#### [EXERCISE]
Return the data below exactly, stopping after the line with "Estimate the energy".

..............................

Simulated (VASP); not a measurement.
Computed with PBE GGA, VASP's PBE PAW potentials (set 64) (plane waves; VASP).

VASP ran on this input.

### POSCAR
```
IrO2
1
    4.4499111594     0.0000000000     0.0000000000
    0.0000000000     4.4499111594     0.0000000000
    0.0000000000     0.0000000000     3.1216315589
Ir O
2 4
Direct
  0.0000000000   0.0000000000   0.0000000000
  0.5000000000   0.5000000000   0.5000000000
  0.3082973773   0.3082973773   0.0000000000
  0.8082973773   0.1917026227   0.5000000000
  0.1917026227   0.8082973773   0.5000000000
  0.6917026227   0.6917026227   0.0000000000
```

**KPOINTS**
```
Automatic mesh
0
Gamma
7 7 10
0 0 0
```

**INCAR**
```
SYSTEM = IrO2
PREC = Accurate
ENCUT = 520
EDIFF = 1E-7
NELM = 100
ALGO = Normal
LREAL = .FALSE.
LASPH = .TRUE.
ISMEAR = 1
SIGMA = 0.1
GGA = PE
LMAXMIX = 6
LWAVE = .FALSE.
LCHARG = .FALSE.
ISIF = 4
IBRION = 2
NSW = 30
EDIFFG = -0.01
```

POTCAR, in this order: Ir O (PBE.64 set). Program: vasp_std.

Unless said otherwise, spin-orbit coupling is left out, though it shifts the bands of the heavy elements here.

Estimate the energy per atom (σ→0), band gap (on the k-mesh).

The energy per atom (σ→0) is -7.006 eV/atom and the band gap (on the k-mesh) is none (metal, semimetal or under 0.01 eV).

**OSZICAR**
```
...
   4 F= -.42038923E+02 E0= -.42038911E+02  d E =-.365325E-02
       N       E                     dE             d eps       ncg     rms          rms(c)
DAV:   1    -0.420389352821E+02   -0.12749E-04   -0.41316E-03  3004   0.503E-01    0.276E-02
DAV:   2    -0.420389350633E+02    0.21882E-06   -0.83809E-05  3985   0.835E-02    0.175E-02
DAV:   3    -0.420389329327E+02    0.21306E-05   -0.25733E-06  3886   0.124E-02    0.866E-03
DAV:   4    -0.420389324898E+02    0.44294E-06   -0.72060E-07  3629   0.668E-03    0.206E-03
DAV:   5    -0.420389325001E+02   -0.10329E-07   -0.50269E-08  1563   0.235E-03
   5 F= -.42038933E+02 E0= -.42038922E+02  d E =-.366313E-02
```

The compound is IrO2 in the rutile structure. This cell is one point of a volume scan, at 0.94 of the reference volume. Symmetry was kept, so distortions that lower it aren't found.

..............................

#### [RESPONSE]
Simulated (VASP); not a measurement.
Computed with PBE GGA, VASP's PBE PAW potentials (set 64) (plane waves; VASP).

VASP ran on this input.

### POSCAR
```
IrO2
1
    4.4499111594     0.0000000000     0.0000000000
    0.0000000000     4.4499111594     0.0000000000
    0.0000000000     0.0000000000     3.1216315589
Ir O
2 4
Direct
  0.0000000000   0.0000000000   0.0000000000
  0.5000000000   0.5000000000   0.5000000000
  0.3082973773   0.3082973773   0.0000000000
  0.8082973773   0.1917026227   0.5000000000
  0.1917026227   0.8082973773   0.5000000000
  0.6917026227   0.6917026227   0.0000000000
```

**KPOINTS**
```
Automatic mesh
0
Gamma
7 7 10
0 0 0
```

**INCAR**
```
SYSTEM = IrO2
PREC = Accurate
ENCUT = 520
EDIFF = 1E-7
NELM = 100
ALGO = Normal
LREAL = .FALSE.
LASPH = .TRUE.
ISMEAR = 1
SIGMA = 0.1
GGA = PE
LMAXMIX = 6
LWAVE = .FALSE.
LCHARG = .FALSE.
ISIF = 4
IBRION = 2
NSW = 30
EDIFFG = -0.01
```

POTCAR, in this order: Ir O (PBE.64 set). Program: vasp_std.

Unless said otherwise, spin-orbit coupling is left out, though it shifts the bands of the heavy elements here.

Estimate the energy per atom (σ→0), band gap (on the k-mesh).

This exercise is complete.